**Given records:**
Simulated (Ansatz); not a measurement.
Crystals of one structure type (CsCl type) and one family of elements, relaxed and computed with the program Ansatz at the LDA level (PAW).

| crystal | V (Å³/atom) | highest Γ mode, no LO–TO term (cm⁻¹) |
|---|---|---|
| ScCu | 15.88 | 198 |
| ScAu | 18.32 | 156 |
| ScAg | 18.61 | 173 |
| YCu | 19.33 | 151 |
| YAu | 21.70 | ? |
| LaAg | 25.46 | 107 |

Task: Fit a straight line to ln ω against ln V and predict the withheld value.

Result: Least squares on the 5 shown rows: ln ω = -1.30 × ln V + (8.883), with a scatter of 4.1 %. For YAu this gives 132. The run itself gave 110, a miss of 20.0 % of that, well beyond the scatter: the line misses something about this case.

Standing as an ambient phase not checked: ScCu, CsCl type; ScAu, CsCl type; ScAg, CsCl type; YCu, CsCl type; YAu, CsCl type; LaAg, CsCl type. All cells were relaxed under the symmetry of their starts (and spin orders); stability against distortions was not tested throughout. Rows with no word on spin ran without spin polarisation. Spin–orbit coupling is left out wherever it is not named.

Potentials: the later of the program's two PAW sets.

**Work instruction:**
Although the records may continue, retype only the lines from the first one through the one containing "Standing as an", exactly as they appear.

**Answer area:**
Simulated (Ansatz); not a measurement.
Crystals of one structure type (CsCl type) and one family of elements, relaxed and computed with the program Ansatz at the LDA level (PAW).

| crystal | V (Å³/atom) | highest Γ mode, no LO–TO term (cm⁻¹) |
|---|---|---|
| ScCu | 15.88 | 198 |
| ScAu | 18.32 | 156 |
| ScAg | 18.61 | 173 |
| YCu | 19.33 | 151 |
| YAu | 21.70 | ? |
| LaAg | 25.46 | 107 |

Task: Fit a straight line to ln ω against ln V and predict the withheld value.

Result: Least squares on the 5 shown rows: ln ω = -1.30 × ln V + (8.883), with a scatter of 4.1 %. For YAu this gives 132. The run itself gave 110, a miss of 20.0 % of that, well beyond the scatter: the line misses something about this case.

Standing as an ambient phase not checked: ScCu, CsCl type; ScAu, CsCl type; ScAg, CsCl type; YCu, CsCl type; YAu, CsCl type; LaAg, CsCl type. All cells were relaxed under the symmetry of their starts (and spin orders); stability against distortions was not tested throughout. Rows with no word on spin ran without spin polarisation. Spin–orbit coupling is left out wherever it is not named.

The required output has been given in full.